- Assigned task -
Without any omission, reproduce the records that follow.

- Stored data -
━━━━━━━━━━━━━━━━

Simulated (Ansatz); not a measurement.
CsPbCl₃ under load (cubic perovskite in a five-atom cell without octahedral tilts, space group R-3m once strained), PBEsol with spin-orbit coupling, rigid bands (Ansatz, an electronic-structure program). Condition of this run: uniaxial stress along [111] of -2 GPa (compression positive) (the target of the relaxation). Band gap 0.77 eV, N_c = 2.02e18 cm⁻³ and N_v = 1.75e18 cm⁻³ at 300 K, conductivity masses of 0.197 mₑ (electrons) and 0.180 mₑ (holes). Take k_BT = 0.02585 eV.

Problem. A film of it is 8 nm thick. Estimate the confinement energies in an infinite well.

━━━━━━━━━━━━━━━━

- Solution -
Simulated (Ansatz); not a measurement.
CsPbCl₃ under load (cubic perovskite in a five-atom cell without octahedral tilts, space group R-3m once strained), PBEsol with spin-orbit coupling, rigid bands (Ansatz, an electronic-structure program). Condition of this run: uniaxial stress along [111] of -2 GPa (compression positive) (the target of the relaxation). Band gap 0.77 eV, N_c = 2.02e18 cm⁻³ and N_v = 1.75e18 cm⁻³ at 300 K, conductivity masses of 0.197 mₑ (electrons) and 0.180 mₑ (holes). Take k_BT = 0.02585 eV.

Problem. A film of it is 8 nm thick. Estimate the confinement energies in an infinite well.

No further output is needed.